→ **REQUIRED ACTION**:
Repeat exactly, please, the opening lines of the data below, through and including the line where "Charge 0, spin multiplicity 1." sits.

DATASET RECORDS below:
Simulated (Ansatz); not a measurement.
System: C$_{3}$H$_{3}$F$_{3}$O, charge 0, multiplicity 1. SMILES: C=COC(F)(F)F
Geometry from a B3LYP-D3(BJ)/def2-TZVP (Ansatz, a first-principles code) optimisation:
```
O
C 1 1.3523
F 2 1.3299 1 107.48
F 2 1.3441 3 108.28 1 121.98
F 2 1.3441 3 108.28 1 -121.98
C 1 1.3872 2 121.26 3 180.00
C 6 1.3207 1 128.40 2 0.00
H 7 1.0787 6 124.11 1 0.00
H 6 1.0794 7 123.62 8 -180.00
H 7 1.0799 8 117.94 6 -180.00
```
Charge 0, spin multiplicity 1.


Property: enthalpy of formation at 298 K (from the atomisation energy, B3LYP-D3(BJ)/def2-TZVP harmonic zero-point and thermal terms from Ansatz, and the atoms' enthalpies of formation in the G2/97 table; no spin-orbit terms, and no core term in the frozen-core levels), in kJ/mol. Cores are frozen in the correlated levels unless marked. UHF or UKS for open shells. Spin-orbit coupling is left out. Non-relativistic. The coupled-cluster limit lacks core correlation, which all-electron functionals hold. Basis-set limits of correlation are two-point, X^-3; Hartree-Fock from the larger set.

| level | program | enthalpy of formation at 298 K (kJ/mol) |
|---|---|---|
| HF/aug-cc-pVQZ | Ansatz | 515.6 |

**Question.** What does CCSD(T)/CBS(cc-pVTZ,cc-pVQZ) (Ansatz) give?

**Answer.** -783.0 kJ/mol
End of DATASET RECORDS.

→ **RESULT**:
Simulated (Ansatz); not a measurement.
System: C$_{3}$H$_{3}$F$_{3}$O, charge 0, multiplicity 1. SMILES: C=COC(F)(F)F
Geometry from a B3LYP-D3(BJ)/def2-TZVP (Ansatz, a first-principles code) optimisation:
```
O
C 1 1.3523
F 2 1.3299 1 107.48
F 2 1.3441 3 108.28 1 121.98
F 2 1.3441 3 108.28 1 -121.98
C 1 1.3872 2 121.26 3 180.00
C 6 1.3207 1 128.40 2 0.00
H 7 1.0787 6 124.11 1 0.00
H 6 1.0794 7 123.62 8 -180.00
H 7 1.0799 8 117.94 6 -180.00
```
Charge 0, spin multiplicity 1.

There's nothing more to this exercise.